- Opening Delimiter -
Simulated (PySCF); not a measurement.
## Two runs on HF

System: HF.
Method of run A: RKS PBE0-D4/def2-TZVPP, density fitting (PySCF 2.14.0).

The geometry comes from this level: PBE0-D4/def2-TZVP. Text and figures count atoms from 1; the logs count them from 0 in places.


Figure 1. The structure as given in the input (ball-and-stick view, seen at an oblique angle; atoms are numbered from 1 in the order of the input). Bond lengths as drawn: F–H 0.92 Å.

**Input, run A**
- Closing Delimiter -

→ **Assignment**
Set down the data once more, word for word.

→ **Worked solution**
Simulated (PySCF); not a measurement.
## Two runs on HF

System: HF.
Method of run A: RKS PBE0-D4/def2-TZVPP, density fitting (PySCF 2.14.0).

The geometry comes from this level: PBE0-D4/def2-TZVP. Text and figures count atoms from 1; the logs count them from 0 in places.


Figure 1. The structure as given in the input (ball-and-stick view, seen at an oblique angle; atoms are numbered from 1 in the order of the input). Bond lengths as drawn: F–H 0.92 Å.

**Input, run A**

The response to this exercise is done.